--- Data excerpts Enclosed Below ---

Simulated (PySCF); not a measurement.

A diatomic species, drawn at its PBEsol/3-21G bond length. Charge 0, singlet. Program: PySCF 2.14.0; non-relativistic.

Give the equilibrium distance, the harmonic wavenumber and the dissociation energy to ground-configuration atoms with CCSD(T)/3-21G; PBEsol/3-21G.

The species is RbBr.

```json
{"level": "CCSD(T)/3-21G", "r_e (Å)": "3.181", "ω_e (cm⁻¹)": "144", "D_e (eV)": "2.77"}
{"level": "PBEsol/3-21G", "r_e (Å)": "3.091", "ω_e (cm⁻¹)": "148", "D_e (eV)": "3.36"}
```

--- End of Enclosed Data excerpts ---

**Requirement:** Please transcribe the material line by line, exactly, from its opening line through the line that contains "A diatomic species, drawn".

**Task solution:**
Simulated (PySCF); not a measurement.

A diatomic species, drawn at its PBEsol/3-21G bond length. Charge 0, singlet. Program: PySCF 2.14.0; non-relativistic.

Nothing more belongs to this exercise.